Work instruction:
Set down word for word each line from the start of the listing through the line that contains "width 0.1 eV", both included.

Recorded information:
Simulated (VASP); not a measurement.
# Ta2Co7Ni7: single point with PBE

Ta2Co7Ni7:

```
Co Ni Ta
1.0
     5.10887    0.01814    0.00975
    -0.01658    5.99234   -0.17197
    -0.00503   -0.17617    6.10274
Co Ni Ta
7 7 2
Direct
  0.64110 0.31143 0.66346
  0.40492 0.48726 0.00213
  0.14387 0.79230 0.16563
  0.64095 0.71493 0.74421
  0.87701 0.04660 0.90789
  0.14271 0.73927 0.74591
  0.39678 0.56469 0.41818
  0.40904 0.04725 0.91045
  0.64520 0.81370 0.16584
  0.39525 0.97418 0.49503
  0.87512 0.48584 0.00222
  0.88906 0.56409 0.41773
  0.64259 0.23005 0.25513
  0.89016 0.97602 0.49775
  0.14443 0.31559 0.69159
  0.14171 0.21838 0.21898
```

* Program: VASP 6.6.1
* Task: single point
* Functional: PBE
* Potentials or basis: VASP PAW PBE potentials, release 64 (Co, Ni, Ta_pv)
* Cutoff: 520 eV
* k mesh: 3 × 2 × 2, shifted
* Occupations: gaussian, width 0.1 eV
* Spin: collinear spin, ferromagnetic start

Response area:
Simulated (VASP); not a measurement.
# Ta2Co7Ni7: single point with PBE

Ta2Co7Ni7:

```
Co Ni Ta
1.0
     5.10887    0.01814    0.00975
    -0.01658    5.99234   -0.17197
    -0.00503   -0.17617    6.10274
Co Ni Ta
7 7 2
Direct
  0.64110 0.31143 0.66346
  0.40492 0.48726 0.00213
  0.14387 0.79230 0.16563
  0.64095 0.71493 0.74421
  0.87701 0.04660 0.90789
  0.14271 0.73927 0.74591
  0.39678 0.56469 0.41818
  0.40904 0.04725 0.91045
  0.64520 0.81370 0.16584
  0.39525 0.97418 0.49503
  0.87512 0.48584 0.00222
  0.88906 0.56409 0.41773
  0.64259 0.23005 0.25513
  0.89016 0.97602 0.49775
  0.14443 0.31559 0.69159
  0.14171 0.21838 0.21898
```

* Program: VASP 6.6.1
* Task: single point
* Functional: PBE
* Potentials or basis: VASP PAW PBE potentials, release 64 (Co, Ni, Ta_pv)
* Cutoff: 520 eV
* k mesh: 3 × 2 × 2, shifted
* Occupations: gaussian, width 0.1 eV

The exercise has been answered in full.